BEGIN Record extracts
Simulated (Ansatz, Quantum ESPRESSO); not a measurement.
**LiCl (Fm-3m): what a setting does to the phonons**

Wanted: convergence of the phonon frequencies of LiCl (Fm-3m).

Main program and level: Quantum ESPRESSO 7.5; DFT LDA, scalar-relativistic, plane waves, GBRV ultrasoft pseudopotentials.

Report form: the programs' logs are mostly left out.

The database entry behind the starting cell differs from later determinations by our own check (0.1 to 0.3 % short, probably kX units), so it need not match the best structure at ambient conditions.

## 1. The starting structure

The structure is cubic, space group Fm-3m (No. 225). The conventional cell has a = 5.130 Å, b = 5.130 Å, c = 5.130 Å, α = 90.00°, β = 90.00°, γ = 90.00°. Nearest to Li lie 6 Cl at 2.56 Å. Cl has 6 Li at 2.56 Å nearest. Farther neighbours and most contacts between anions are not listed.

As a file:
END Record extracts

Could you repeat exactly the lines above from the line with "Report form: the" up to and including the line with "## 1. The starting structure", and only those?

__Result__
Report form: the programs' logs are mostly left out.

The database entry behind the starting cell differs from later determinations by our own check (0.1 to 0.3 % short, probably kX units), so it need not match the best structure at ambient conditions.

## 1. The starting structure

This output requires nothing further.